_Records supplied_
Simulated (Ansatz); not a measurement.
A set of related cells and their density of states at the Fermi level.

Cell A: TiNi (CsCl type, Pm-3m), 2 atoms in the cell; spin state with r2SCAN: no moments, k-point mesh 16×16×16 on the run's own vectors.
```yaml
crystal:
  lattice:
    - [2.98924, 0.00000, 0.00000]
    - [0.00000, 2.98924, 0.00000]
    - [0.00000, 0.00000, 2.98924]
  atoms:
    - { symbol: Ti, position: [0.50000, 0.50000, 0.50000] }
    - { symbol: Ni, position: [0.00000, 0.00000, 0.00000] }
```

_Requirement_
The complete data above is to be written out again as it stands.

_Answer box_
Simulated (Ansatz); not a measurement.
A set of related cells and their density of states at the Fermi level.

Cell A: TiNi (CsCl type, Pm-3m), 2 atoms in the cell; spin state with r2SCAN: no moments, k-point mesh 16×16×16 on the run's own vectors.
```yaml
crystal:
  lattice:
    - [2.98924, 0.00000, 0.00000]
    - [0.00000, 2.98924, 0.00000]
    - [0.00000, 0.00000, 2.98924]
  atoms:
    - { symbol: Ti, position: [0.50000, 0.50000, 0.50000] }
    - { symbol: Ni, position: [0.00000, 0.00000, 0.00000] }
```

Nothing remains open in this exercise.